(Beginning of Data records)

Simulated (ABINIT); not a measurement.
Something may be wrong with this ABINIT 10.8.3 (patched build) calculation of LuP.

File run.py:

(End of Data records)

→ **Task item**: Type out the whole listing above again, exactly as it stands.

→ **Task output**:
Simulated (ABINIT); not a measurement.
Something may be wrong with this ABINIT 10.8.3 (patched build) calculation of LuP.

File run.py:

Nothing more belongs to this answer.